• ASSIGNED TASK: Please write out the listing beneath this sentence exactly, from its first line to the line with "- Functional: PBE", and stop there.

• RECORDED INFORMATION:
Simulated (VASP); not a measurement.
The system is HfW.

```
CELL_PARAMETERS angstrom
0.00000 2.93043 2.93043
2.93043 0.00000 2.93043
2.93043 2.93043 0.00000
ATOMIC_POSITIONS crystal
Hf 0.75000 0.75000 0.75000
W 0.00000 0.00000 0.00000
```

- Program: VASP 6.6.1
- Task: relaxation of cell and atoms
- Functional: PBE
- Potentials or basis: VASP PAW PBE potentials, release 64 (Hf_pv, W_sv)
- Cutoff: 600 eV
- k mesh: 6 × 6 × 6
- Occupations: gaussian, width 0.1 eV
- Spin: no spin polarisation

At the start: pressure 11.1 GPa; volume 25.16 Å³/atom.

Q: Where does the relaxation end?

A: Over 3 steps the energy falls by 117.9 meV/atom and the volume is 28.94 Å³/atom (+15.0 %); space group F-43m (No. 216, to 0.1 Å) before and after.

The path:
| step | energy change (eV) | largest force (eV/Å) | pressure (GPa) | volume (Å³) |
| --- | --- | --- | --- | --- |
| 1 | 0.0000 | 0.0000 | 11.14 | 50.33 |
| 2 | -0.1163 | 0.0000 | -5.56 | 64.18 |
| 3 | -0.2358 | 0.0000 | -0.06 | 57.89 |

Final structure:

• ANSWER AREA:
Simulated (VASP); not a measurement.
The system is HfW.

```
CELL_PARAMETERS angstrom
0.00000 2.93043 2.93043
2.93043 0.00000 2.93043
2.93043 2.93043 0.00000
ATOMIC_POSITIONS crystal
Hf 0.75000 0.75000 0.75000
W 0.00000 0.00000 0.00000
```

- Program: VASP 6.6.1
- Task: relaxation of cell and atoms
- Functional: PBE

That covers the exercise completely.